BRIEF: Lines from the beginning of the entries up to and including the one with "It converged. Results: gap" must be duplicated word for word; leave out all others.

[PROVIDED DATA — start]

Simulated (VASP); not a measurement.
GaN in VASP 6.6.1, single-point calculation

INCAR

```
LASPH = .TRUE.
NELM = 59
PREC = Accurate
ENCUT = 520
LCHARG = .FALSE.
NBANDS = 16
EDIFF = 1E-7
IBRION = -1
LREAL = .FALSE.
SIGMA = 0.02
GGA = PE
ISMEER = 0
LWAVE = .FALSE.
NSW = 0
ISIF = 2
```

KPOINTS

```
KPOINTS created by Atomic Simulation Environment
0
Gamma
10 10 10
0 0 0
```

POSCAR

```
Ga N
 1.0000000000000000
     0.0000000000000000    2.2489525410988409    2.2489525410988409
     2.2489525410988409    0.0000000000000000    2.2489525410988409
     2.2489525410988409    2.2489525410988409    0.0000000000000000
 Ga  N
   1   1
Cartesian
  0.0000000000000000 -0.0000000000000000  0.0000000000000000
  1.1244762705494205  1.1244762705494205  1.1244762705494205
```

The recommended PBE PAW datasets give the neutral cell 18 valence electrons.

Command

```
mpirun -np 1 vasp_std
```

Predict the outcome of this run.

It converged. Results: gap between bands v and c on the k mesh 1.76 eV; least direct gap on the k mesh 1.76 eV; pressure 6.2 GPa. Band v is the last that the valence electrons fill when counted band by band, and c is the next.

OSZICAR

[PROVIDED DATA — finish]

EXERCISE OUTPUT:
Simulated (VASP); not a measurement.
GaN in VASP 6.6.1, single-point calculation

INCAR

```
LASPH = .TRUE.
NELM = 59
PREC = Accurate
ENCUT = 520
LCHARG = .FALSE.
NBANDS = 16
EDIFF = 1E-7
IBRION = -1
LREAL = .FALSE.
SIGMA = 0.02
GGA = PE
ISMEER = 0
LWAVE = .FALSE.
NSW = 0
ISIF = 2
```

KPOINTS

```
KPOINTS created by Atomic Simulation Environment
0
Gamma
10 10 10
0 0 0
```

POSCAR

```
Ga N
 1.0000000000000000
     0.0000000000000000    2.2489525410988409    2.2489525410988409
     2.2489525410988409    0.0000000000000000    2.2489525410988409
     2.2489525410988409    2.2489525410988409    0.0000000000000000
 Ga  N
   1   1
Cartesian
  0.0000000000000000 -0.0000000000000000  0.0000000000000000
  1.1244762705494205  1.1244762705494205  1.1244762705494205
```

The recommended PBE PAW datasets give the neutral cell 18 valence electrons.

Command

```
mpirun -np 1 vasp_std
```

Predict the outcome of this run.

It converged. Results: gap between bands v and c on the k mesh 1.76 eV; least direct gap on the k mesh 1.76 eV; pressure 6.2 GPa. Band v is the last that the valence electrons fill when counted band by band, and c is the next.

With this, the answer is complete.